▶ [Work instruction]
Please return only the lines from the one holding "Calculated with Ansatz" through the one holding "Spin is on, and", exactly as they appear in the records below, both ends included.

___ Source data

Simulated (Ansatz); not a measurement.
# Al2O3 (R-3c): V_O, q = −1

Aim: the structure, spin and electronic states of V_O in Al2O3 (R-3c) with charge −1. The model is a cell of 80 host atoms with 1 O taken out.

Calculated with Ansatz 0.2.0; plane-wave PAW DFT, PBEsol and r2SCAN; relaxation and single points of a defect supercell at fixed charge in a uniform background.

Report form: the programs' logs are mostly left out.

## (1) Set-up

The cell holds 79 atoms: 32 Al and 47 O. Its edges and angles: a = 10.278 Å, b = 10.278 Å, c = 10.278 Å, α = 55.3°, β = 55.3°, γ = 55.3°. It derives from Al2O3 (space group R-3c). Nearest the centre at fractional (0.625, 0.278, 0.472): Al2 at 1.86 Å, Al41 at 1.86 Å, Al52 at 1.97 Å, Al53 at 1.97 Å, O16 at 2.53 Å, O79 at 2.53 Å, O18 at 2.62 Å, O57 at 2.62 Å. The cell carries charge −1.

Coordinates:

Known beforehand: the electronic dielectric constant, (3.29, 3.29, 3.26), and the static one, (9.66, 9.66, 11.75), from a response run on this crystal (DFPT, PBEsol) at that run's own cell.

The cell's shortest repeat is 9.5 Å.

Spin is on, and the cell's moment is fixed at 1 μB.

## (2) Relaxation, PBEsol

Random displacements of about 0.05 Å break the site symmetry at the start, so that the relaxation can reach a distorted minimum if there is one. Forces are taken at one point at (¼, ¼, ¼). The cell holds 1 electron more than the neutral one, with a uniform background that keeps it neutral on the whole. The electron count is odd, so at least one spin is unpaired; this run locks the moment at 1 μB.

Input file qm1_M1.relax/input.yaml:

______

▶ [Exercise output]
Calculated with Ansatz 0.2.0; plane-wave PAW DFT, PBEsol and r2SCAN; relaxation and single points of a defect supercell at fixed charge in a uniform background.

Report form: the programs' logs are mostly left out.

## (1) Set-up

The cell holds 79 atoms: 32 Al and 47 O. Its edges and angles: a = 10.278 Å, b = 10.278 Å, c = 10.278 Å, α = 55.3°, β = 55.3°, γ = 55.3°. It derives from Al2O3 (space group R-3c). Nearest the centre at fractional (0.625, 0.278, 0.472): Al2 at 1.86 Å, Al41 at 1.86 Å, Al52 at 1.97 Å, Al53 at 1.97 Å, O16 at 2.53 Å, O79 at 2.53 Å, O18 at 2.62 Å, O57 at 2.62 Å. The cell carries charge −1.

Coordinates:

Known beforehand: the electronic dielectric constant, (3.29, 3.29, 3.26), and the static one, (9.66, 9.66, 11.75), from a response run on this crystal (DFPT, PBEsol) at that run's own cell.

The cell's shortest repeat is 9.5 Å.

Spin is on, and the cell's moment is fixed at 1 μB.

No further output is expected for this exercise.